Return the records exactly as they are.

(STORED DATA)

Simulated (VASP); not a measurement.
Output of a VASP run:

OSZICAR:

(End STORED DATA)

WRITTEN REPLY:
Simulated (VASP); not a measurement.
Output of a VASP run:

OSZICAR:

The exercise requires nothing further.